• _DATASET RECORDS_
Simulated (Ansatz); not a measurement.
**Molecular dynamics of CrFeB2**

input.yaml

• _WORK INSTRUCTION_
Could the entries above be output once more, exactly as they are?

• _YOUR RESPONSE_
Simulated (Ansatz); not a measurement.
**Molecular dynamics of CrFeB2**

input.yaml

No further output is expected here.